EXERCISE = Give the lines below again exactly, starting with the line that holds "The parent structure" and going on through the line that holds "Calculations: Ansatz (a".

:: SUPPLIED RECORDS ::

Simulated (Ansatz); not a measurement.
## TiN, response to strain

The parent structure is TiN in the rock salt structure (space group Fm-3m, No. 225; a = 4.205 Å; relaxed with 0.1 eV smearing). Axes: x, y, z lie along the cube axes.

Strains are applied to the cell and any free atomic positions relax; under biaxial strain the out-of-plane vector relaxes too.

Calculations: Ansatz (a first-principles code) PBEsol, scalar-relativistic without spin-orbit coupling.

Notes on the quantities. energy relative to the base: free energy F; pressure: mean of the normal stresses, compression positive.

:::

EXERCISE SOLUTION =
The parent structure is TiN in the rock salt structure (space group Fm-3m, No. 225; a = 4.205 Å; relaxed with 0.1 eV smearing). Axes: x, y, z lie along the cube axes.

Strains are applied to the cell and any free atomic positions relax; under biaxial strain the out-of-plane vector relaxes too.

Calculations: Ansatz (a first-principles code) PBEsol, scalar-relativistic without spin-orbit coupling.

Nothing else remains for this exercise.